===============

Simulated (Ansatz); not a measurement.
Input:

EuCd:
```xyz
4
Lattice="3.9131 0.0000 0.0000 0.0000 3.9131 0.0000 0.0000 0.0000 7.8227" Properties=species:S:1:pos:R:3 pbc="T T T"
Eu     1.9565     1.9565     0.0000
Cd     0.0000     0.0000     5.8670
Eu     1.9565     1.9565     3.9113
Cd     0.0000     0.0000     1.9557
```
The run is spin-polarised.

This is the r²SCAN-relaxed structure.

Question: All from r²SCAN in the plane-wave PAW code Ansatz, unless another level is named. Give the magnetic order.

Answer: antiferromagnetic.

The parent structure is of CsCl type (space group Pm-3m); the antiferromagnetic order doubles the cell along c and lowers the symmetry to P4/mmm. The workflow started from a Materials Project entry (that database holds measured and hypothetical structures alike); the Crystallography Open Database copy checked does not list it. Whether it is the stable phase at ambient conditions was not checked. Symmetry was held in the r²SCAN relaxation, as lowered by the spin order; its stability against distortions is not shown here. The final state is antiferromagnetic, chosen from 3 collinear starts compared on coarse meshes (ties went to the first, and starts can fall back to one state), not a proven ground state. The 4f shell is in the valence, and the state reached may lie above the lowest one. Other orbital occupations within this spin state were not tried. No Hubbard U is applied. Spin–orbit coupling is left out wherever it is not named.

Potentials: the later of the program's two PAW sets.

===============

From the records above, copy only the lines starting with the line that holds "This is the r²SCAN-relaxed structure." and going on through the line that holds "The parent structure", exactly as written.

* Answer section
This is the r²SCAN-relaxed structure.

Question: All from r²SCAN in the plane-wave PAW code Ansatz, unless another level is named. Give the magnetic order.

Answer: antiferromagnetic.

The parent structure is of CsCl type (space group Pm-3m); the antiferromagnetic order doubles the cell along c and lowers the symmetry to P4/mmm. The workflow started from a Materials Project entry (that database holds measured and hypothetical structures alike); the Crystallography Open Database copy checked does not list it. Whether it is the stable phase at ambient conditions was not checked. Symmetry was held in the r²SCAN relaxation, as lowered by the spin order; its stability against distortions is not shown here. The final state is antiferromagnetic, chosen from 3 collinear starts compared on coarse meshes (ties went to the first, and starts can fall back to one state), not a proven ground state. The 4f shell is in the valence, and the state reached may lie above the lowest one. Other orbital occupations within this spin state were not tried. No Hubbard U is applied. Spin–orbit coupling is left out wherever it is not named.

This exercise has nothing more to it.